* _Data records_:
'''

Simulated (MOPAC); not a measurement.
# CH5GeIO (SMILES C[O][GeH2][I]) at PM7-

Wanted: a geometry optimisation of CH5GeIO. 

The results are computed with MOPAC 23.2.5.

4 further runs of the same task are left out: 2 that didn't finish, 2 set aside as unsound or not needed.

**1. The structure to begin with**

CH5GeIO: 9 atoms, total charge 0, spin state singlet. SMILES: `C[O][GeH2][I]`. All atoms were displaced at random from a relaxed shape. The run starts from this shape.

'''

* _Work request_: Within the listing above, locate the line containing "Wanted: a geometry optimisation of CH5GeIO." and the line containing "to begin with**". Reproduce those two lines and all lines between them exactly, with nothing added.

* _Written reply_:
Wanted: a geometry optimisation of CH5GeIO. 

The results are computed with MOPAC 23.2.5.

4 further runs of the same task are left out: 2 that didn't finish, 2 set aside as unsound or not needed.

**1. The structure to begin with**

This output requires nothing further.